> **REQUIREMENT**
Every line of the data below should be written out word for word.

(DATA FOR ANALYSIS begins)
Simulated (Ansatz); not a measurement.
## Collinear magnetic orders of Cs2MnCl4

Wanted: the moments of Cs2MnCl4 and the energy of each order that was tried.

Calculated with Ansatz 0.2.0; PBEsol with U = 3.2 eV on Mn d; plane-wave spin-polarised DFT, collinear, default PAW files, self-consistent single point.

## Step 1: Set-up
(DATA FOR ANALYSIS ends)

> **ANSWER SPACE**
Simulated (Ansatz); not a measurement.
## Collinear magnetic orders of Cs2MnCl4

Wanted: the moments of Cs2MnCl4 and the energy of each order that was tried.

Calculated with Ansatz 0.2.0; PBEsol with U = 3.2 eV on Mn d; plane-wave spin-polarised DFT, collinear, default PAW files, self-consistent single point.

## Step 1: Set-up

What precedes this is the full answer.